### Activity
Each entry is to be output as written, so that none is missing.

### Raw data

━━━━━━━━

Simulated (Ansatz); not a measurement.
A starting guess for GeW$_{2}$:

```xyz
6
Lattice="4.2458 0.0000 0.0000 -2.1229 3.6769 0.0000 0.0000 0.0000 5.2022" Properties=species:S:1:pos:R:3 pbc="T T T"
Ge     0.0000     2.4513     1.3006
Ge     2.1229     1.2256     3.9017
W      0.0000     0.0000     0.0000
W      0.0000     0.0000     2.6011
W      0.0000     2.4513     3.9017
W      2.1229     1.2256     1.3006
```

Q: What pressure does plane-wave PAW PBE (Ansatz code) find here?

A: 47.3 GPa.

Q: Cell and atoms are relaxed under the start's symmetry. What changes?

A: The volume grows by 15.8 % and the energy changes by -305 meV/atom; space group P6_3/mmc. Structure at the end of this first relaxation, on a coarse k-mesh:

━━━━━━━━

### Written solution
Simulated (Ansatz); not a measurement.
A starting guess for GeW$_{2}$:

```xyz
6
Lattice="4.2458 0.0000 0.0000 -2.1229 3.6769 0.0000 0.0000 0.0000 5.2022" Properties=species:S:1:pos:R:3 pbc="T T T"
Ge     0.0000     2.4513     1.3006
Ge     2.1229     1.2256     3.9017
W      0.0000     0.0000     0.0000
W      0.0000     0.0000     2.6011
W      0.0000     2.4513     3.9017
W      2.1229     1.2256     1.3006
```

Q: What pressure does plane-wave PAW PBE (Ansatz code) find here?

A: 47.3 GPa.

Q: Cell and atoms are relaxed under the start's symmetry. What changes?

A: The volume grows by 15.8 % and the energy changes by -305 meV/atom; space group P6_3/mmc. Structure at the end of this first relaxation, on a coarse k-mesh:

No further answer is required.